*Required action:* From the first line of the material through the line containing "Task: Predict the final energy.", restate everything word for word and nothing more.

*Raw data:*
+++
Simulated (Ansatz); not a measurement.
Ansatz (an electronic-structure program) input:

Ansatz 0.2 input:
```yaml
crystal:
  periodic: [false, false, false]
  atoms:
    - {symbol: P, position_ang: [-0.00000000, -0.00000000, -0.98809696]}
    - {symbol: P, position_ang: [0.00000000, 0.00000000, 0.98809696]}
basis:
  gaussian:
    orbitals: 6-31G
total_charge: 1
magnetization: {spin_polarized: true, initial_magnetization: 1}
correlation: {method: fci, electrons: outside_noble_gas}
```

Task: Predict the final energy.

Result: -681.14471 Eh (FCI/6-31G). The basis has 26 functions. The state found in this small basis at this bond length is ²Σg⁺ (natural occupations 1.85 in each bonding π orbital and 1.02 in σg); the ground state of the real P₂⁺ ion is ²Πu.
+++

*Your solution:*
Simulated (Ansatz); not a measurement.
Ansatz (an electronic-structure program) input:

Ansatz 0.2 input:
```yaml
crystal:
  periodic: [false, false, false]
  atoms:
    - {symbol: P, position_ang: [-0.00000000, -0.00000000, -0.98809696]}
    - {symbol: P, position_ang: [0.00000000, 0.00000000, 0.98809696]}
basis:
  gaussian:
    orbitals: 6-31G
total_charge: 1
magnetization: {spin_polarized: true, initial_magnetization: 1}
correlation: {method: fci, electrons: outside_noble_gas}
```

Task: Predict the final energy.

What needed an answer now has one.